********************

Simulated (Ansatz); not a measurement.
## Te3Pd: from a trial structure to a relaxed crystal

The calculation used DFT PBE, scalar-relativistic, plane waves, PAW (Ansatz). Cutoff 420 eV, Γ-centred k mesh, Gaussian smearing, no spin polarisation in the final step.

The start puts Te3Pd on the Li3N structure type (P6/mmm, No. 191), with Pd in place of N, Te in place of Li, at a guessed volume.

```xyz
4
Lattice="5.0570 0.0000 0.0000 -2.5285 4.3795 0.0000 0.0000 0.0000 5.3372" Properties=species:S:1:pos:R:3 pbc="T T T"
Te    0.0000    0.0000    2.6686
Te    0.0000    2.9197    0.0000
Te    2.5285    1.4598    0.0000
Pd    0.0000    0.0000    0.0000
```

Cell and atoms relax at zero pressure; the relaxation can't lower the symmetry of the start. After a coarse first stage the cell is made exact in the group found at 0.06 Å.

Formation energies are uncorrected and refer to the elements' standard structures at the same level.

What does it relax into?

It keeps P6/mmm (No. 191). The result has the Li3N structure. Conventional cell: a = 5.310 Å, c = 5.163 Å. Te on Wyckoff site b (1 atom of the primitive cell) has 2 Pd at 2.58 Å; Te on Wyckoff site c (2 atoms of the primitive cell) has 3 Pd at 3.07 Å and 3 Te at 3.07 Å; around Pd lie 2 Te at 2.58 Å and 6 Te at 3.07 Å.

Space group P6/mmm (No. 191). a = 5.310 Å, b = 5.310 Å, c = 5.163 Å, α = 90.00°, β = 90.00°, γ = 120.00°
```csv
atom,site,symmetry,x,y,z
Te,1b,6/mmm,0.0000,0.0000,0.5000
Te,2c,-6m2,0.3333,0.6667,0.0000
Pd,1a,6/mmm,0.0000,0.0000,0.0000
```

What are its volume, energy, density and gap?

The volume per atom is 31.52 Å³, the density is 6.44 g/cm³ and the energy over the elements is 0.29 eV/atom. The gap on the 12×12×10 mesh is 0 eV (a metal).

********************

ASSIGNED TASK >> Once the line with "The calculation used" is found in the records above, print exactly that line and every line after it through the line with "What does it relax into?".

YOUR RESPONSE >>
The calculation used DFT PBE, scalar-relativistic, plane waves, PAW (Ansatz). Cutoff 420 eV, Γ-centred k mesh, Gaussian smearing, no spin polarisation in the final step.

The start puts Te3Pd on the Li3N structure type (P6/mmm, No. 191), with Pd in place of N, Te in place of Li, at a guessed volume.

```xyz
4
Lattice="5.0570 0.0000 0.0000 -2.5285 4.3795 0.0000 0.0000 0.0000 5.3372" Properties=species:S:1:pos:R:3 pbc="T T T"
Te    0.0000    0.0000    2.6686
Te    0.0000    2.9197    0.0000
Te    2.5285    1.4598    0.0000
Pd    0.0000    0.0000    0.0000
```

Cell and atoms relax at zero pressure; the relaxation can't lower the symmetry of the start. After a coarse first stage the cell is made exact in the group found at 0.06 Å.

Formation energies are uncorrected and refer to the elements' standard structures at the same level.

What does it relax into?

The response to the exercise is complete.